Exercise: In the listing below, find the line that contains "Electrons near each" and the line that contains "0 | 3.644 | 5.31 | 0.00 |". Quote both and every line between them, exactly, and nothing more.

(Extracted entries Opens)

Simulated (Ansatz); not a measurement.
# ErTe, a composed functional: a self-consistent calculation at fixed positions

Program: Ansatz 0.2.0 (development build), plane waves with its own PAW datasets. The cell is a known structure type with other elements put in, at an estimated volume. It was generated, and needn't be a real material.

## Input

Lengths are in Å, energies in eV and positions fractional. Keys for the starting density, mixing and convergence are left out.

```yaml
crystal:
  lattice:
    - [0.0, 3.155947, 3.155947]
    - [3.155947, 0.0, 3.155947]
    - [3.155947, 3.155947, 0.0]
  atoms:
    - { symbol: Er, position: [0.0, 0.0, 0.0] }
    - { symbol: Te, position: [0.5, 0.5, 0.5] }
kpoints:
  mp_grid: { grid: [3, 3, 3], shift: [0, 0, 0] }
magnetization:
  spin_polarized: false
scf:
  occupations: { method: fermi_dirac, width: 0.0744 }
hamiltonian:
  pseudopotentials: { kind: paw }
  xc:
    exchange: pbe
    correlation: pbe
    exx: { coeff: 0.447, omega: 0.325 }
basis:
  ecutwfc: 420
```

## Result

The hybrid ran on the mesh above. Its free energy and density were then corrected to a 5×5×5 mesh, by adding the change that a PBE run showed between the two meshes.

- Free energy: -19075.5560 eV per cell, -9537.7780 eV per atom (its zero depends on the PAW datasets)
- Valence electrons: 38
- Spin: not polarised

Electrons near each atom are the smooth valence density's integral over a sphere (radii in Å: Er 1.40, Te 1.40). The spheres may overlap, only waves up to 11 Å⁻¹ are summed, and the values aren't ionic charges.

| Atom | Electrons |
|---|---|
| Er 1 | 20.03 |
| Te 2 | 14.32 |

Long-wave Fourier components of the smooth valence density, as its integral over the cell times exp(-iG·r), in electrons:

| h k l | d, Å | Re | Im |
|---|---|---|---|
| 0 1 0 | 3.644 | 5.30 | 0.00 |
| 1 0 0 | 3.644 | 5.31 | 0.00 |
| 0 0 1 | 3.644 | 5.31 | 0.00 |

(Extracted entries Closes)

Response area:
Electrons near each atom are the smooth valence density's integral over a sphere (radii in Å: Er 1.40, Te 1.40). The spheres may overlap, only waves up to 11 Å⁻¹ are summed, and the values aren't ionic charges.

| Atom | Electrons |
|---|---|
| Er 1 | 20.03 |
| Te 2 | 14.32 |

Long-wave Fourier components of the smooth valence density, as its integral over the cell times exp(-iG·r), in electrons:

| h k l | d, Å | Re | Im |
|---|---|---|---|
| 0 1 0 | 3.644 | 5.30 | 0.00 |
| 1 0 0 | 3.644 | 5.31 | 0.00 |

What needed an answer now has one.